> [WORK TASK]
In the data that follows, each entry is to be restated exactly.

● ● ● ●

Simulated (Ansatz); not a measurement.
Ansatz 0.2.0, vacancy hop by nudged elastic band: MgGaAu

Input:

● ● ● ●

> [TASK RESULT]
Simulated (Ansatz); not a measurement.
Ansatz 0.2.0, vacancy hop by nudged elastic band: MgGaAu

Input:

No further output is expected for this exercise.